_Stored data_.
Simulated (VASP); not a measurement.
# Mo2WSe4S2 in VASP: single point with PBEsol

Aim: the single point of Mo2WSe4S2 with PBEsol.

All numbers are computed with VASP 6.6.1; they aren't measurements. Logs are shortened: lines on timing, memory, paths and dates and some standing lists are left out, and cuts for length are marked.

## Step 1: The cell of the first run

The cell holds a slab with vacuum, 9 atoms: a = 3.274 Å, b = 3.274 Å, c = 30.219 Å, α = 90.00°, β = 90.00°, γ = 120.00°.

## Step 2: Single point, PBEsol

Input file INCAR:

_Work order_. Copy out all of the data exactly, leaving nothing out.

_Exercise answer_.
Simulated (VASP); not a measurement.
# Mo2WSe4S2 in VASP: single point with PBEsol

Aim: the single point of Mo2WSe4S2 with PBEsol.

All numbers are computed with VASP 6.6.1; they aren't measurements. Logs are shortened: lines on timing, memory, paths and dates and some standing lists are left out, and cuts for length are marked.

## Step 1: The cell of the first run

The cell holds a slab with vacuum, 9 atoms: a = 3.274 Å, b = 3.274 Å, c = 30.219 Å, α = 90.00°, β = 90.00°, γ = 120.00°.

## Step 2: Single point, PBEsol

Input file INCAR:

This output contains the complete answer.